Material provided =>
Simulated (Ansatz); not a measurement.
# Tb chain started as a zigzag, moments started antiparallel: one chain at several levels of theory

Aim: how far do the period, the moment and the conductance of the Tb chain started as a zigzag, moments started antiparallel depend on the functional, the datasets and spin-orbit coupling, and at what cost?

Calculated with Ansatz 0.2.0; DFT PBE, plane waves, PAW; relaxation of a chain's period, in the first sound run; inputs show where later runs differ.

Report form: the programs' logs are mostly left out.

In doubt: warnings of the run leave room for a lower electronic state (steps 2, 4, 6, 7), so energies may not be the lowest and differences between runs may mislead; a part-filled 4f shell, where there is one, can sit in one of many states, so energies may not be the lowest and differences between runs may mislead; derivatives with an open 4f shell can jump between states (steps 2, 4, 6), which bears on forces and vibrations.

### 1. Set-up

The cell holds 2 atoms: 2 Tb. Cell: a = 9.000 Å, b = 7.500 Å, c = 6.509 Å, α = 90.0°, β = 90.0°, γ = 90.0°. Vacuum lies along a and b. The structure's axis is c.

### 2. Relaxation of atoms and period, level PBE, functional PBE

Work order => What you return should be the records above, repeated exactly.

Expected answer =>
Simulated (Ansatz); not a measurement.
# Tb chain started as a zigzag, moments started antiparallel: one chain at several levels of theory

Aim: how far do the period, the moment and the conductance of the Tb chain started as a zigzag, moments started antiparallel depend on the functional, the datasets and spin-orbit coupling, and at what cost?

Calculated with Ansatz 0.2.0; DFT PBE, plane waves, PAW; relaxation of a chain's period, in the first sound run; inputs show where later runs differ.

Report form: the programs' logs are mostly left out.

In doubt: warnings of the run leave room for a lower electronic state (steps 2, 4, 6, 7), so energies may not be the lowest and differences between runs may mislead; a part-filled 4f shell, where there is one, can sit in one of many states, so energies may not be the lowest and differences between runs may mislead; derivatives with an open 4f shell can jump between states (steps 2, 4, 6), which bears on forces and vibrations.

### 1. Set-up

The cell holds 2 atoms: 2 Tb. Cell: a = 9.000 Å, b = 7.500 Å, c = 6.509 Å, α = 90.0°, β = 90.0°, γ = 90.0°. Vacuum lies along a and b. The structure's axis is c.

### 2. Relaxation of atoms and period, level PBE, functional PBE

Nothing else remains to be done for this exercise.